== THE DATA ==
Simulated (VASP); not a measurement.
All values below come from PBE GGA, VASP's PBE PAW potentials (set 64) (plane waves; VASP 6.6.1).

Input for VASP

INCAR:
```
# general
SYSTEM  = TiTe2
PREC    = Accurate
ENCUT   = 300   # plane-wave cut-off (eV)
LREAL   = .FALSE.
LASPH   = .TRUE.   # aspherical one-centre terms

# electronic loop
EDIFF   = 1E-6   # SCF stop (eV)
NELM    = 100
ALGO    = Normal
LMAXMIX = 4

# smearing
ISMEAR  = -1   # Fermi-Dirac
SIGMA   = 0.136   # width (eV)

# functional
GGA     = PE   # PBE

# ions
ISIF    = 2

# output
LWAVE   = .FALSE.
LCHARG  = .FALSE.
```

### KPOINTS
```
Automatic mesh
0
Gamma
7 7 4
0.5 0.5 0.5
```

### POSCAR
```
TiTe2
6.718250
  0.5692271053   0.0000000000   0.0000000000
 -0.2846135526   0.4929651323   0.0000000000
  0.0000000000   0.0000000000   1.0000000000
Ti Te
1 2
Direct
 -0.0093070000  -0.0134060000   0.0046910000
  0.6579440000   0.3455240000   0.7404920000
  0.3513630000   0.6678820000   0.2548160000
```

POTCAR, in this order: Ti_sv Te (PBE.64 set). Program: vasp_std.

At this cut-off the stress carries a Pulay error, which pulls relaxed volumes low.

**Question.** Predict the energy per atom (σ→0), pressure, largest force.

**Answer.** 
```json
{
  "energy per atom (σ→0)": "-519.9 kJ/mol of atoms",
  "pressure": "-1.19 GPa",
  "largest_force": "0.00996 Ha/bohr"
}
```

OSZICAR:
===

**ASSIGNMENT:** Copy out the lines above word for word, stopping after the line containing "POTCAR, in this".

**ANSWER BOX:**
Simulated (VASP); not a measurement.
All values below come from PBE GGA, VASP's PBE PAW potentials (set 64) (plane waves; VASP 6.6.1).

Input for VASP

INCAR:
```
# general
SYSTEM  = TiTe2
PREC    = Accurate
ENCUT   = 300   # plane-wave cut-off (eV)
LREAL   = .FALSE.
LASPH   = .TRUE.   # aspherical one-centre terms

# electronic loop
EDIFF   = 1E-6   # SCF stop (eV)
NELM    = 100
ALGO    = Normal
LMAXMIX = 4

# smearing
ISMEAR  = -1   # Fermi-Dirac
SIGMA   = 0.136   # width (eV)

# functional
GGA     = PE   # PBE

# ions
ISIF    = 2

# output
LWAVE   = .FALSE.
LCHARG  = .FALSE.
```

### KPOINTS
```
Automatic mesh
0
Gamma
7 7 4
0.5 0.5 0.5
```

### POSCAR
```
TiTe2
6.718250
  0.5692271053   0.0000000000   0.0000000000
 -0.2846135526   0.4929651323   0.0000000000
  0.0000000000   0.0000000000   1.0000000000
Ti Te
1 2
Direct
 -0.0093070000  -0.0134060000   0.0046910000
  0.6579440000   0.3455240000   0.7404920000
  0.3513630000   0.6678820000   0.2548160000
```

POTCAR, in this order: Ti_sv Te (PBE.64 set). Program: vasp_std.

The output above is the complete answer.